▼
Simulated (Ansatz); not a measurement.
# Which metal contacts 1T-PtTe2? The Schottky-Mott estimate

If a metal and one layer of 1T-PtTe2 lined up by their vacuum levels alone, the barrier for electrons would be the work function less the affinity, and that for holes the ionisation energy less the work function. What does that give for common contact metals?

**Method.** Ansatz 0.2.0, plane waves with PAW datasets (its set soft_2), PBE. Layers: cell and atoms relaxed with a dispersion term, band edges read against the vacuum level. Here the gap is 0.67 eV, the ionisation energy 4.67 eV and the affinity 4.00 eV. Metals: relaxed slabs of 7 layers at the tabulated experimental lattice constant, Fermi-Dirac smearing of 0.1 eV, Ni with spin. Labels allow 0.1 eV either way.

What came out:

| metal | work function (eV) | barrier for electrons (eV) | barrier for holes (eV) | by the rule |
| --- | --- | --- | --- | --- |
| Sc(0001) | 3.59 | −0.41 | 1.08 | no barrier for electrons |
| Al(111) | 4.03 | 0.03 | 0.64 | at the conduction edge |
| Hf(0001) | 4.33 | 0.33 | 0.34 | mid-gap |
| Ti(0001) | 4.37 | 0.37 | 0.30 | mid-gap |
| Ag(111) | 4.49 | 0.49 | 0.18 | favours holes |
▲

=== WORK TASK ===
When you write the entries out again, keep every word and mark exactly as it is.

=== EXERCISE RESULT ===
Simulated (Ansatz); not a measurement.
# Which metal contacts 1T-PtTe2? The Schottky-Mott estimate

If a metal and one layer of 1T-PtTe2 lined up by their vacuum levels alone, the barrier for electrons would be the work function less the affinity, and that for holes the ionisation energy less the work function. What does that give for common contact metals?

**Method.** Ansatz 0.2.0, plane waves with PAW datasets (its set soft_2), PBE. Layers: cell and atoms relaxed with a dispersion term, band edges read against the vacuum level. Here the gap is 0.67 eV, the ionisation energy 4.67 eV and the affinity 4.00 eV. Metals: relaxed slabs of 7 layers at the tabulated experimental lattice constant, Fermi-Dirac smearing of 0.1 eV, Ni with spin. Labels allow 0.1 eV either way.

What came out:

| metal | work function (eV) | barrier for electrons (eV) | barrier for holes (eV) | by the rule |
| --- | --- | --- | --- | --- |
| Sc(0001) | 3.59 | −0.41 | 1.08 | no barrier for electrons |
| Al(111) | 4.03 | 0.03 | 0.64 | at the conduction edge |
| Hf(0001) | 4.33 | 0.33 | 0.34 | mid-gap |
| Ti(0001) | 4.37 | 0.37 | 0.30 | mid-gap |
| Ag(111) | 4.49 | 0.49 | 0.18 | favours holes |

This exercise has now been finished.